__Listed records__.
::::::

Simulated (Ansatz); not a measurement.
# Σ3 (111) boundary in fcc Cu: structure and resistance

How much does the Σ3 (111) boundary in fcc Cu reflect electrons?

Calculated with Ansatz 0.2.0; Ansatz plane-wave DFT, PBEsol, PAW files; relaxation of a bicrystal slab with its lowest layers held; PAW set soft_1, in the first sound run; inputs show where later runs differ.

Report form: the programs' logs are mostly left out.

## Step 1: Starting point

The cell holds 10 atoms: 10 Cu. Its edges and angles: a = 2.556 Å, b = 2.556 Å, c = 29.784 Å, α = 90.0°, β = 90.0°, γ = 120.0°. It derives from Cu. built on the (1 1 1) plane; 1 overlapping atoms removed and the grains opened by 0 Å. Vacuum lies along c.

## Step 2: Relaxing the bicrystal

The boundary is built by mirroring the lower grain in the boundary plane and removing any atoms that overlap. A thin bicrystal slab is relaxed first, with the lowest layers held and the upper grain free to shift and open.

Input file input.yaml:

::::::

__Assignment__.
Look above for the line holding "Calculated with Ansatz" and the line holding "The boundary is". Retype both, and every line between them, word for word and nothing else.

__Written answer__.
Calculated with Ansatz 0.2.0; Ansatz plane-wave DFT, PBEsol, PAW files; relaxation of a bicrystal slab with its lowest layers held; PAW set soft_1, in the first sound run; inputs show where later runs differ.

Report form: the programs' logs are mostly left out.

## Step 1: Starting point

The cell holds 10 atoms: 10 Cu. Its edges and angles: a = 2.556 Å, b = 2.556 Å, c = 29.784 Å, α = 90.0°, β = 90.0°, γ = 120.0°. It derives from Cu. built on the (1 1 1) plane; 1 overlapping atoms removed and the grains opened by 0 Å. Vacuum lies along c.

## Step 2: Relaxing the bicrystal

The boundary is built by mirroring the lower grain in the boundary plane and removing any atoms that overlap. A thin bicrystal slab is relaxed first, with the lowest layers held and the upper grain free to shift and open.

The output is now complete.